Transcribe, word for word and without additions, each line below from the one containing "# La2Nb2O8, revPBE: a" through the one containing "Program: Ansatz 0.2.0", both ends included.

Start of STORED DATA
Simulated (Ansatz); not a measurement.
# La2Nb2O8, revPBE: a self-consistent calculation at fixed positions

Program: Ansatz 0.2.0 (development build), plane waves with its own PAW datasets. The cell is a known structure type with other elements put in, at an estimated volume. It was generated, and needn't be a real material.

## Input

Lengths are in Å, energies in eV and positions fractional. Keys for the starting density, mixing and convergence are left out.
End of STORED DATA

[WORKED SOLUTION]
# La2Nb2O8, revPBE: a self-consistent calculation at fixed positions

Program: Ansatz 0.2.0 (development build), plane waves with its own PAW datasets. The cell is a known structure type with other elements put in, at an estimated volume. It was generated, and needn't be a real material.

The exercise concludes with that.